Dataset excerpts Start Marker

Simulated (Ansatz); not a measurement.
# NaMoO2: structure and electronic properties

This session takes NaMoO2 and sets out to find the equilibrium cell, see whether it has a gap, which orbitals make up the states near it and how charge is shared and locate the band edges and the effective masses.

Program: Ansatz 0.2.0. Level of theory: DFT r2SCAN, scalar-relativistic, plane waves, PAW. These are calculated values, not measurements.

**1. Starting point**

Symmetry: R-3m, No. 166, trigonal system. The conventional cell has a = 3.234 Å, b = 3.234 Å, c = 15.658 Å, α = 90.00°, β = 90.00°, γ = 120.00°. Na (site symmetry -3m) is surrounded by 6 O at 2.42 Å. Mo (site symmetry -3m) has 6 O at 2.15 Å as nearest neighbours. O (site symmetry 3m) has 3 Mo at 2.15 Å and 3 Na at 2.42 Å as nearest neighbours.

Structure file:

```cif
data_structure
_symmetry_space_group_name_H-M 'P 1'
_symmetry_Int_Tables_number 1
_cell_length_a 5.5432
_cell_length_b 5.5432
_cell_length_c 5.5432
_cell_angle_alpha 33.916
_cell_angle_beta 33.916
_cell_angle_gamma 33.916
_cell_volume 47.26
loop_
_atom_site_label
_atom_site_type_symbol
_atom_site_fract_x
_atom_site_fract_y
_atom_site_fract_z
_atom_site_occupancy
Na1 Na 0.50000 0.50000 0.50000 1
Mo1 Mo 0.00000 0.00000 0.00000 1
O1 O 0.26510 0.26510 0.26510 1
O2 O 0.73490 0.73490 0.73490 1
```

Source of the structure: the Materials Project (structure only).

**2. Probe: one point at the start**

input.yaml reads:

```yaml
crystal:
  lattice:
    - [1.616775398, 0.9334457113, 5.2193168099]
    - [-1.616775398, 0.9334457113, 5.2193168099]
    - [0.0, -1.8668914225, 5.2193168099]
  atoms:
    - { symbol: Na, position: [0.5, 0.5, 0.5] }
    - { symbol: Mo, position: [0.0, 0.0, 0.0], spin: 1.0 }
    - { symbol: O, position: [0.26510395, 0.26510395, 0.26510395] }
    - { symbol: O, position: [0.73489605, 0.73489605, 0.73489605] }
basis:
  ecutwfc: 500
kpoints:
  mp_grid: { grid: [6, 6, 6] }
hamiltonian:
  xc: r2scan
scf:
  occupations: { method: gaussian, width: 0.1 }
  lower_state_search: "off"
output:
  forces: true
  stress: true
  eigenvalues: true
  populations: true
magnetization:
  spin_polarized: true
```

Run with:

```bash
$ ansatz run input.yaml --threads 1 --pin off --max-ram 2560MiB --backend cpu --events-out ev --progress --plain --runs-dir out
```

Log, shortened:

Dataset excerpts End Marker

Work item: Beginning with the opening line above, retype the records exactly through the line with "Program: Ansatz 0.2.0.", both ends included.

Written response:
Simulated (Ansatz); not a measurement.
# NaMoO2: structure and electronic properties

This session takes NaMoO2 and sets out to find the equilibrium cell, see whether it has a gap, which orbitals make up the states near it and how charge is shared and locate the band edges and the effective masses.

Program: Ansatz 0.2.0. Level of theory: DFT r2SCAN, scalar-relativistic, plane waves, PAW. These are calculated values, not measurements.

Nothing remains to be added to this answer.